--- ACTION ITEM ---
Only the first line of the listing and the lines after it, up to and including the one containing "difference (eV) |", should be retyped exactly.

---------- EXERCISE DATA ----------
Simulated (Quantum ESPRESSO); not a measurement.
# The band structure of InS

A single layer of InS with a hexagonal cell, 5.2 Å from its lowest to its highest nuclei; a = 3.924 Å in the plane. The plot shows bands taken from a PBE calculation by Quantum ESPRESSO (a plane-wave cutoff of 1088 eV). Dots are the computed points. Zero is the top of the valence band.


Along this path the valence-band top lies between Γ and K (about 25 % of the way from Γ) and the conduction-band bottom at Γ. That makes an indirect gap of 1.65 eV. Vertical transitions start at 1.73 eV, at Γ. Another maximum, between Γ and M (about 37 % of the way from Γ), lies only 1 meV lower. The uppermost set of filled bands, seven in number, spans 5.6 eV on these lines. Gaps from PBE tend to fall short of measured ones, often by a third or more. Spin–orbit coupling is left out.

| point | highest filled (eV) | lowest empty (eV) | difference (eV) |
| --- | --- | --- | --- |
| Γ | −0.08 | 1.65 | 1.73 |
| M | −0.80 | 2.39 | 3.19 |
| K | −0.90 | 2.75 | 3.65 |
----------

--- EXERCISE RESPONSE ---
Simulated (Quantum ESPRESSO); not a measurement.
# The band structure of InS

A single layer of InS with a hexagonal cell, 5.2 Å from its lowest to its highest nuclei; a = 3.924 Å in the plane. The plot shows bands taken from a PBE calculation by Quantum ESPRESSO (a plane-wave cutoff of 1088 eV). Dots are the computed points. Zero is the top of the valence band.


Along this path the valence-band top lies between Γ and K (about 25 % of the way from Γ) and the conduction-band bottom at Γ. That makes an indirect gap of 1.65 eV. Vertical transitions start at 1.73 eV, at Γ. Another maximum, between Γ and M (about 37 % of the way from Γ), lies only 1 meV lower. The uppermost set of filled bands, seven in number, spans 5.6 eV on these lines. Gaps from PBE tend to fall short of measured ones, often by a third or more. Spin–orbit coupling is left out.

| point | highest filled (eV) | lowest empty (eV) | difference (eV) |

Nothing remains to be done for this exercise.